---+---

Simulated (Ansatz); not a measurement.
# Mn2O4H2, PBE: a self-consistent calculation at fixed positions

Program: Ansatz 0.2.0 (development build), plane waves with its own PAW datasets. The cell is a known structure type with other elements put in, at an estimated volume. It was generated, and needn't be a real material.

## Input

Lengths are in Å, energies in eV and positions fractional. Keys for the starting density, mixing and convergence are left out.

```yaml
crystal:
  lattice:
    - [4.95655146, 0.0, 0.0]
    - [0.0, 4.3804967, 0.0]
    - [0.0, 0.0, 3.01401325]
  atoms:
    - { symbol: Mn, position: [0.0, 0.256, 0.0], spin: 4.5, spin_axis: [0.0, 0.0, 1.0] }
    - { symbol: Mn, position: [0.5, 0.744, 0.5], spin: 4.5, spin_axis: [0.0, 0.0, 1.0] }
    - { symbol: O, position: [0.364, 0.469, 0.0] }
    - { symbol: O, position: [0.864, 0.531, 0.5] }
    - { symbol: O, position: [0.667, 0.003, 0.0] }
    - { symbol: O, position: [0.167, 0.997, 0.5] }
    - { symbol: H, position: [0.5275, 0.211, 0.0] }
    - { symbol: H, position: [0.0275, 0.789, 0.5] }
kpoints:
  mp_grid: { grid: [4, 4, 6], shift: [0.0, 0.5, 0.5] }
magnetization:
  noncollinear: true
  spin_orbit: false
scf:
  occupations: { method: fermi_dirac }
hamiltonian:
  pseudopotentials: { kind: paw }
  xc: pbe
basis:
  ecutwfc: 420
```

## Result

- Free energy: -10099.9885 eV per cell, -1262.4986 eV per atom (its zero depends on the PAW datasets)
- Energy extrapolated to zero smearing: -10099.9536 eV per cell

---+---

● Work item
Write out all of the records exactly as they stand above.

● Result
Simulated (Ansatz); not a measurement.
# Mn2O4H2, PBE: a self-consistent calculation at fixed positions

Program: Ansatz 0.2.0 (development build), plane waves with its own PAW datasets. The cell is a known structure type with other elements put in, at an estimated volume. It was generated, and needn't be a real material.

## Input

Lengths are in Å, energies in eV and positions fractional. Keys for the starting density, mixing and convergence are left out.

```yaml
crystal:
  lattice:
    - [4.95655146, 0.0, 0.0]
    - [0.0, 4.3804967, 0.0]
    - [0.0, 0.0, 3.01401325]
  atoms:
    - { symbol: Mn, position: [0.0, 0.256, 0.0], spin: 4.5, spin_axis: [0.0, 0.0, 1.0] }
    - { symbol: Mn, position: [0.5, 0.744, 0.5], spin: 4.5, spin_axis: [0.0, 0.0, 1.0] }
    - { symbol: O, position: [0.364, 0.469, 0.0] }
    - { symbol: O, position: [0.864, 0.531, 0.5] }
    - { symbol: O, position: [0.667, 0.003, 0.0] }
    - { symbol: O, position: [0.167, 0.997, 0.5] }
    - { symbol: H, position: [0.5275, 0.211, 0.0] }
    - { symbol: H, position: [0.0275, 0.789, 0.5] }
kpoints:
  mp_grid: { grid: [4, 4, 6], shift: [0.0, 0.5, 0.5] }
magnetization:
  noncollinear: true
  spin_orbit: false
scf:
  occupations: { method: fermi_dirac }
hamiltonian:
  pseudopotentials: { kind: paw }
  xc: pbe
basis:
  ecutwfc: 420
```

## Result

- Free energy: -10099.9885 eV per cell, -1262.4986 eV per atom (its zero depends on the PAW datasets)
- Energy extrapolated to zero smearing: -10099.9536 eV per cell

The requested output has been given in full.